★ ★ ★ ★ ★

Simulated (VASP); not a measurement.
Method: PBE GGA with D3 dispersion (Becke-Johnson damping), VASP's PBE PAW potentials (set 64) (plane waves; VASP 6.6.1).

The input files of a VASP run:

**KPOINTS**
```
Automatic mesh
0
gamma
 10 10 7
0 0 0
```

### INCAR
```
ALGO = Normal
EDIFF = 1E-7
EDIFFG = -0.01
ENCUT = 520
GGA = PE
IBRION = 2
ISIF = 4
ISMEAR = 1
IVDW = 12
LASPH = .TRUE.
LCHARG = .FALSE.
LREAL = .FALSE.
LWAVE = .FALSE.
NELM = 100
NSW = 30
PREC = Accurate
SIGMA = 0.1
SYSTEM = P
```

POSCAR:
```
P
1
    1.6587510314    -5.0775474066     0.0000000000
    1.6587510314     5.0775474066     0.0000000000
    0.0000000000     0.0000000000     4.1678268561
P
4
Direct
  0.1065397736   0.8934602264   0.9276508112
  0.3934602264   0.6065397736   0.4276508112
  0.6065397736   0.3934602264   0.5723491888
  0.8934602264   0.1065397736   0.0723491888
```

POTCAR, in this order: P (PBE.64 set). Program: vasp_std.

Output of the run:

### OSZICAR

★ ★ ★ ★ ★

■ **Work instruction**:
Set down the lines of the listing above verbatim, first line through the line containing "Output of the", inclusive; add no other lines.

■ **Answer section**:
Simulated (VASP); not a measurement.
Method: PBE GGA with D3 dispersion (Becke-Johnson damping), VASP's PBE PAW potentials (set 64) (plane waves; VASP 6.6.1).

The input files of a VASP run:

**KPOINTS**
```
Automatic mesh
0
gamma
 10 10 7
0 0 0
```

### INCAR
```
ALGO = Normal
EDIFF = 1E-7
EDIFFG = -0.01
ENCUT = 520
GGA = PE
IBRION = 2
ISIF = 4
ISMEAR = 1
IVDW = 12
LASPH = .TRUE.
LCHARG = .FALSE.
LREAL = .FALSE.
LWAVE = .FALSE.
NELM = 100
NSW = 30
PREC = Accurate
SIGMA = 0.1
SYSTEM = P
```

POSCAR:
```
P
1
    1.6587510314    -5.0775474066     0.0000000000
    1.6587510314     5.0775474066     0.0000000000
    0.0000000000     0.0000000000     4.1678268561
P
4
Direct
  0.1065397736   0.8934602264   0.9276508112
  0.3934602264   0.6065397736   0.4276508112
  0.6065397736   0.3934602264   0.5723491888
  0.8934602264   0.1065397736   0.0723491888
```

POTCAR, in this order: P (PBE.64 set). Program: vasp_std.

Output of the run:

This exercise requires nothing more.